**Requirement**
Return the lines exactly as they stand, from the first of the material through the line containing "- empty, level 150, E (eV): 2.54".

**Records supplied**
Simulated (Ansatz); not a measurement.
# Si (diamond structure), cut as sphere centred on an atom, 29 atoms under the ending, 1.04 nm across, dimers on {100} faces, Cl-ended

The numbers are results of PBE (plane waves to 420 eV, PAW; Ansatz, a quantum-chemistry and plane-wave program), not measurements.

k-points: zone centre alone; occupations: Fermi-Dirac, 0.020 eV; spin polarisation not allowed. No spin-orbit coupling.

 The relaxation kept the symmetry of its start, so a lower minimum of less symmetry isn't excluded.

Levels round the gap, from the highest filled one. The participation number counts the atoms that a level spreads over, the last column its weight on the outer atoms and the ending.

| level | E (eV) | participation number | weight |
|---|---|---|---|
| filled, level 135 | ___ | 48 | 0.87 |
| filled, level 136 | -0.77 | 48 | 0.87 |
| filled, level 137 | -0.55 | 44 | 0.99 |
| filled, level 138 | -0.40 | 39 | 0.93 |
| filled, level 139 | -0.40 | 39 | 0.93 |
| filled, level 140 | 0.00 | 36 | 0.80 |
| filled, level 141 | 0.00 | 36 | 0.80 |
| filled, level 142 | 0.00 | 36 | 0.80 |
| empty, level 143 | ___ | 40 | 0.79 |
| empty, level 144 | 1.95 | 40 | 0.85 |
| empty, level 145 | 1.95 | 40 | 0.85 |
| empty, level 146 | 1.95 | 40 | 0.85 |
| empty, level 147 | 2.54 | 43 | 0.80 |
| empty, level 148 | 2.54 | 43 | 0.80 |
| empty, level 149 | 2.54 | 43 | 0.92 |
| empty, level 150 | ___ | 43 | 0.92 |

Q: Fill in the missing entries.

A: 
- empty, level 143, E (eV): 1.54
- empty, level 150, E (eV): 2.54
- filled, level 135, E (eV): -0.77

**Written answer**
Simulated (Ansatz); not a measurement.
# Si (diamond structure), cut as sphere centred on an atom, 29 atoms under the ending, 1.04 nm across, dimers on {100} faces, Cl-ended

The numbers are results of PBE (plane waves to 420 eV, PAW; Ansatz, a quantum-chemistry and plane-wave program), not measurements.

k-points: zone centre alone; occupations: Fermi-Dirac, 0.020 eV; spin polarisation not allowed. No spin-orbit coupling.

 The relaxation kept the symmetry of its start, so a lower minimum of less symmetry isn't excluded.

Levels round the gap, from the highest filled one. The participation number counts the atoms that a level spreads over, the last column its weight on the outer atoms and the ending.

| level | E (eV) | participation number | weight |
|---|---|---|---|
| filled, level 135 | ___ | 48 | 0.87 |
| filled, level 136 | -0.77 | 48 | 0.87 |
| filled, level 137 | -0.55 | 44 | 0.99 |
| filled, level 138 | -0.40 | 39 | 0.93 |
| filled, level 139 | -0.40 | 39 | 0.93 |
| filled, level 140 | 0.00 | 36 | 0.80 |
| filled, level 141 | 0.00 | 36 | 0.80 |
| filled, level 142 | 0.00 | 36 | 0.80 |
| empty, level 143 | ___ | 40 | 0.79 |
| empty, level 144 | 1.95 | 40 | 0.85 |
| empty, level 145 | 1.95 | 40 | 0.85 |
| empty, level 146 | 1.95 | 40 | 0.85 |
| empty, level 147 | 2.54 | 43 | 0.80 |
| empty, level 148 | 2.54 | 43 | 0.80 |
| empty, level 149 | 2.54 | 43 | 0.92 |
| empty, level 150 | ___ | 43 | 0.92 |

Q: Fill in the missing entries.

A: 
- empty, level 143, E (eV): 1.54
- empty, level 150, E (eV): 2.54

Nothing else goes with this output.